***
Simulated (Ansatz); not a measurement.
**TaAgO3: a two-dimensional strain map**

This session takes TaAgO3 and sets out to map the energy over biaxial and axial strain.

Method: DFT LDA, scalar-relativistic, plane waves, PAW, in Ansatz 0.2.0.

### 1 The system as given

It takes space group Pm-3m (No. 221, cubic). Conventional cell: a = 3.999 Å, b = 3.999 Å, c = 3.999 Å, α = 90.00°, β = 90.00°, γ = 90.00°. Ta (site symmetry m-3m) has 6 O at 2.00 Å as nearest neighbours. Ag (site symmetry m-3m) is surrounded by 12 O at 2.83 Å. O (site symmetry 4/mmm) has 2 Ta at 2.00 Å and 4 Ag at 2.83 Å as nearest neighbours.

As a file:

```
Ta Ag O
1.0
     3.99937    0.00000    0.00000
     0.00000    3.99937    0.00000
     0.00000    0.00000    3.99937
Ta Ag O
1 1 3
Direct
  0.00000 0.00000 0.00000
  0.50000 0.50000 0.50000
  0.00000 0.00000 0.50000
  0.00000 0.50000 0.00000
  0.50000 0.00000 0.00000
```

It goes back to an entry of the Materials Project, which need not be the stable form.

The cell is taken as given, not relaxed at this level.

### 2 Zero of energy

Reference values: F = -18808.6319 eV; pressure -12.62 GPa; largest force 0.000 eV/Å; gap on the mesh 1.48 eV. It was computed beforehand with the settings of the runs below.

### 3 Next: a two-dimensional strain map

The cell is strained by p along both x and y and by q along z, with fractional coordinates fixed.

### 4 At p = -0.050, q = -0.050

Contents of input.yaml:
***

* _ACTION ITEM_
Give all the records again. Match them exactly.

* _RESPONSE BOX_
Simulated (Ansatz); not a measurement.
**TaAgO3: a two-dimensional strain map**

This session takes TaAgO3 and sets out to map the energy over biaxial and axial strain.

Method: DFT LDA, scalar-relativistic, plane waves, PAW, in Ansatz 0.2.0.

### 1 The system as given

It takes space group Pm-3m (No. 221, cubic). Conventional cell: a = 3.999 Å, b = 3.999 Å, c = 3.999 Å, α = 90.00°, β = 90.00°, γ = 90.00°. Ta (site symmetry m-3m) has 6 O at 2.00 Å as nearest neighbours. Ag (site symmetry m-3m) is surrounded by 12 O at 2.83 Å. O (site symmetry 4/mmm) has 2 Ta at 2.00 Å and 4 Ag at 2.83 Å as nearest neighbours.

As a file:

```
Ta Ag O
1.0
     3.99937    0.00000    0.00000
     0.00000    3.99937    0.00000
     0.00000    0.00000    3.99937
Ta Ag O
1 1 3
Direct
  0.00000 0.00000 0.00000
  0.50000 0.50000 0.50000
  0.00000 0.00000 0.50000
  0.00000 0.50000 0.00000
  0.50000 0.00000 0.00000
```

It goes back to an entry of the Materials Project, which need not be the stable form.

The cell is taken as given, not relaxed at this level.

### 2 Zero of energy

Reference values: F = -18808.6319 eV; pressure -12.62 GPa; largest force 0.000 eV/Å; gap on the mesh 1.48 eV. It was computed beforehand with the settings of the runs below.

### 3 Next: a two-dimensional strain map

The cell is strained by p along both x and y and by q along z, with fractional coordinates fixed.

### 4 At p = -0.050, q = -0.050

Contents of input.yaml:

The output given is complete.